__Given entries__.
=== Begin Enclosure ===

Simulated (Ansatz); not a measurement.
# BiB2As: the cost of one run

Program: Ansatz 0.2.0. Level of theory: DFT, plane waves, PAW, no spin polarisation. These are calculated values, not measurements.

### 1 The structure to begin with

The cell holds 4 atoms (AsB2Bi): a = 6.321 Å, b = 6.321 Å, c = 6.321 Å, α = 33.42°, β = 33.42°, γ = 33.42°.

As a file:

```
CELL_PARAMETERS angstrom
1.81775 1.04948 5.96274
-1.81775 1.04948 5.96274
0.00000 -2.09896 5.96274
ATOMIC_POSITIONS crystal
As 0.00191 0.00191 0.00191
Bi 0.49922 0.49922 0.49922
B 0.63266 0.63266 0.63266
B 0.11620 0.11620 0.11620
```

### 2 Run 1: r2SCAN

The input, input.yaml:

=== End Enclosure ===

__Task item__. Word for word, restate each record in the listing.

__Result__.
Simulated (Ansatz); not a measurement.
# BiB2As: the cost of one run

Program: Ansatz 0.2.0. Level of theory: DFT, plane waves, PAW, no spin polarisation. These are calculated values, not measurements.

### 1 The structure to begin with

The cell holds 4 atoms (AsB2Bi): a = 6.321 Å, b = 6.321 Å, c = 6.321 Å, α = 33.42°, β = 33.42°, γ = 33.42°.

As a file:

```
CELL_PARAMETERS angstrom
1.81775 1.04948 5.96274
-1.81775 1.04948 5.96274
0.00000 -2.09896 5.96274
ATOMIC_POSITIONS crystal
As 0.00191 0.00191 0.00191
Bi 0.49922 0.49922 0.49922
B 0.63266 0.63266 0.63266
B 0.11620 0.11620 0.11620
```

### 2 Run 1: r2SCAN

The input, input.yaml:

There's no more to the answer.